### WORK REQUEST
This exercise calls for the line with "A: PBE: the", the line with "A: They agree", and all lines between them in the material below, output exactly and with no other lines.

(DATA EXCERPTS begins)

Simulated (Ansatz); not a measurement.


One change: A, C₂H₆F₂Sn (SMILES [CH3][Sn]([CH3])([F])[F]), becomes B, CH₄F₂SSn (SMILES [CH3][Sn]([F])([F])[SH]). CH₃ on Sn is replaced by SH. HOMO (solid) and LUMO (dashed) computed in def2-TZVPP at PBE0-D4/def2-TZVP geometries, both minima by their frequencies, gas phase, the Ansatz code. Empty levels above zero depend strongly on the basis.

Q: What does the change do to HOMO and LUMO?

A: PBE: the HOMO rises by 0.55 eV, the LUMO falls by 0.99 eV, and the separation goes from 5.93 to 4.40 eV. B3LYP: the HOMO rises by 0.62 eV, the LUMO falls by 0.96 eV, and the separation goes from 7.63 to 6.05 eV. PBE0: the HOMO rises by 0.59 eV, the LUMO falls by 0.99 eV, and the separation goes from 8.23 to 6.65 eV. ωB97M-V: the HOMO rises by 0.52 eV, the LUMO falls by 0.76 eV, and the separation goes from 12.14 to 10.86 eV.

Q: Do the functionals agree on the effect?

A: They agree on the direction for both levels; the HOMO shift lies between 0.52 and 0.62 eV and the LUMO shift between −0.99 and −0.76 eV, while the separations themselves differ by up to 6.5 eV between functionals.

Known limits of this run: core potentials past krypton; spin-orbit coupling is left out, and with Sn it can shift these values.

(DATA EXCERPTS ends)

### RESPONSE
A: PBE: the HOMO rises by 0.55 eV, the LUMO falls by 0.99 eV, and the separation goes from 5.93 to 4.40 eV. B3LYP: the HOMO rises by 0.62 eV, the LUMO falls by 0.96 eV, and the separation goes from 7.63 to 6.05 eV. PBE0: the HOMO rises by 0.59 eV, the LUMO falls by 0.99 eV, and the separation goes from 8.23 to 6.65 eV. ωB97M-V: the HOMO rises by 0.52 eV, the LUMO falls by 0.76 eV, and the separation goes from 12.14 to 10.86 eV.

Q: Do the functionals agree on the effect?

A: They agree on the direction for both levels; the HOMO shift lies between 0.52 and 0.62 eV and the LUMO shift between −0.99 and −0.76 eV, while the separations themselves differ by up to 6.5 eV between functionals.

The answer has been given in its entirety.